* **Exercise**
Reproduce, character for character, the entries from their opening line through the line with "C₃H₄N₂, SMILES c1cn[nH]c1, point group Cs.".

===============

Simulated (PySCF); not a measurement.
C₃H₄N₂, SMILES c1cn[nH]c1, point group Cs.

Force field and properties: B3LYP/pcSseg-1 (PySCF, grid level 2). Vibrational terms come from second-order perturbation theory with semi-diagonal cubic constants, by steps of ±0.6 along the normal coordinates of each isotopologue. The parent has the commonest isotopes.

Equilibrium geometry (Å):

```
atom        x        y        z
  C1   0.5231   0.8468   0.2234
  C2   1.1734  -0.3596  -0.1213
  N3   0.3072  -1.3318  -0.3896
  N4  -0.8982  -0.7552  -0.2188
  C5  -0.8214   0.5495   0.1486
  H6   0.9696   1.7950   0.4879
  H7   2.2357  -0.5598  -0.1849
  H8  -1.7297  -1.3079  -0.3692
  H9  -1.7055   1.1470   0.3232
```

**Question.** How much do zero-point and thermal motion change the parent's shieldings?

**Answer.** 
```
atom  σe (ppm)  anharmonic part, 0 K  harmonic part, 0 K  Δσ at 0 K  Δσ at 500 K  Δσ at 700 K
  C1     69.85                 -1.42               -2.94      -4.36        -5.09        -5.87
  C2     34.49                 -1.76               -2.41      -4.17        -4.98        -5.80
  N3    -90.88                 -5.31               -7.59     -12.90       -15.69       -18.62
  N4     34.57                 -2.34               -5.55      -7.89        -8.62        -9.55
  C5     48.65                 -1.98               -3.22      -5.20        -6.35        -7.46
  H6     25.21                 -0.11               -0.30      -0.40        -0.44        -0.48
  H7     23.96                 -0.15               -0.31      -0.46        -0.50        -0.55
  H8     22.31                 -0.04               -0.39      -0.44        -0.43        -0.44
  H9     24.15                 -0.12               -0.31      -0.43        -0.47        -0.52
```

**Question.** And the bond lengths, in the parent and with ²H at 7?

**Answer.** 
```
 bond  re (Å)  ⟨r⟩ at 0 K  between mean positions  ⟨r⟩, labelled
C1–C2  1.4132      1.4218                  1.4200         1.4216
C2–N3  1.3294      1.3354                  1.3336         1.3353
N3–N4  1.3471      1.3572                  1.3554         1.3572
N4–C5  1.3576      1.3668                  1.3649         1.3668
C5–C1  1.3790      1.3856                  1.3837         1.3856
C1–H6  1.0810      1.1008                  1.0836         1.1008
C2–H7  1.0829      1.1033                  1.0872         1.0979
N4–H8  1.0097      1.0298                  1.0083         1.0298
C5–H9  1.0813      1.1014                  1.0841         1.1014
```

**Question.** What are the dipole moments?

===============

* **Reply**
Simulated (PySCF); not a measurement.
C₃H₄N₂, SMILES c1cn[nH]c1, point group Cs.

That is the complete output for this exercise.